Work instruction:
Copy the lines of the entries exactly, from the opening one to the one holding "Ansatz 0.2.0 |", and leave out everything after.

The data:
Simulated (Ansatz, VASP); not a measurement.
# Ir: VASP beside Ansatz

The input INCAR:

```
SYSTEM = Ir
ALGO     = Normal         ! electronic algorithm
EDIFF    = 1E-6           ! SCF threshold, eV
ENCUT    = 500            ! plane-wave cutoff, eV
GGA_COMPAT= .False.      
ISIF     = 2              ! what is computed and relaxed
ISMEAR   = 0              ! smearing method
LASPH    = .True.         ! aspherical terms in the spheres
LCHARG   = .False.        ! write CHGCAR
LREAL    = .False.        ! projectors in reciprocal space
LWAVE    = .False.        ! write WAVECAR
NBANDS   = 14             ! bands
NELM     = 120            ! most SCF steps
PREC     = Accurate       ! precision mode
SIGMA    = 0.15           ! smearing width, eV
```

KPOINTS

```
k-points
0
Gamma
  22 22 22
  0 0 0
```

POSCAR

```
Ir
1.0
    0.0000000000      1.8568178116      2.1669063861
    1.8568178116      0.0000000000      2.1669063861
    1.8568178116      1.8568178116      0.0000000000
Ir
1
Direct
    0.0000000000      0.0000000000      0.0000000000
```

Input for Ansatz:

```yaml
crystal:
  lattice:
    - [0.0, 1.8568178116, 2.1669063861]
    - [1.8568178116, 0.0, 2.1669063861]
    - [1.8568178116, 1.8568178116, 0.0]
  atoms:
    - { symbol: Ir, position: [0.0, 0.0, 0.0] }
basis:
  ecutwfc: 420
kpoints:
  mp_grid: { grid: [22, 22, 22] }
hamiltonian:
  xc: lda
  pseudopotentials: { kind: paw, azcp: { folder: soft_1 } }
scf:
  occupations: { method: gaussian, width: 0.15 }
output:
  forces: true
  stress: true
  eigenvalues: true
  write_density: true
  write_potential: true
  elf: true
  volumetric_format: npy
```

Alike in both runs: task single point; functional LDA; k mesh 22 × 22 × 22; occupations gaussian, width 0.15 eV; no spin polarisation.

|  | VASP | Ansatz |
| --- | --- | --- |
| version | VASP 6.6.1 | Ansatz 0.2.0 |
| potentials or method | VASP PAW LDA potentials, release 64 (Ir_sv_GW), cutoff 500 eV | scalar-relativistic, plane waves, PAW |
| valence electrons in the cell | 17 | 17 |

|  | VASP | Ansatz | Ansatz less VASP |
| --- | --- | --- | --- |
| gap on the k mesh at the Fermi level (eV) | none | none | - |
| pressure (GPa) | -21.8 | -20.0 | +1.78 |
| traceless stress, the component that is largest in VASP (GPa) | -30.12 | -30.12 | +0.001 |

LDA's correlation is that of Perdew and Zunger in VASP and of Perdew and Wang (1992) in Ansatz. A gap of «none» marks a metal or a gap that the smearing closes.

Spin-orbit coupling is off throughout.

Response box:
Simulated (Ansatz, VASP); not a measurement.
# Ir: VASP beside Ansatz

The input INCAR:

```
SYSTEM = Ir
ALGO     = Normal         ! electronic algorithm
EDIFF    = 1E-6           ! SCF threshold, eV
ENCUT    = 500            ! plane-wave cutoff, eV
GGA_COMPAT= .False.      
ISIF     = 2              ! what is computed and relaxed
ISMEAR   = 0              ! smearing method
LASPH    = .True.         ! aspherical terms in the spheres
LCHARG   = .False.        ! write CHGCAR
LREAL    = .False.        ! projectors in reciprocal space
LWAVE    = .False.        ! write WAVECAR
NBANDS   = 14             ! bands
NELM     = 120            ! most SCF steps
PREC     = Accurate       ! precision mode
SIGMA    = 0.15           ! smearing width, eV
```

KPOINTS

```
k-points
0
Gamma
  22 22 22
  0 0 0
```

POSCAR

```
Ir
1.0
    0.0000000000      1.8568178116      2.1669063861
    1.8568178116      0.0000000000      2.1669063861
    1.8568178116      1.8568178116      0.0000000000
Ir
1
Direct
    0.0000000000      0.0000000000      0.0000000000
```

Input for Ansatz:

```yaml
crystal:
  lattice:
    - [0.0, 1.8568178116, 2.1669063861]
    - [1.8568178116, 0.0, 2.1669063861]
    - [1.8568178116, 1.8568178116, 0.0]
  atoms:
    - { symbol: Ir, position: [0.0, 0.0, 0.0] }
basis:
  ecutwfc: 420
kpoints:
  mp_grid: { grid: [22, 22, 22] }
hamiltonian:
  xc: lda
  pseudopotentials: { kind: paw, azcp: { folder: soft_1 } }
scf:
  occupations: { method: gaussian, width: 0.15 }
output:
  forces: true
  stress: true
  eigenvalues: true
  write_density: true
  write_potential: true
  elf: true
  volumetric_format: npy
```

Alike in both runs: task single point; functional LDA; k mesh 22 × 22 × 22; occupations gaussian, width 0.15 eV; no spin polarisation.

|  | VASP | Ansatz |
| --- | --- | --- |
| version | VASP 6.6.1 | Ansatz 0.2.0 |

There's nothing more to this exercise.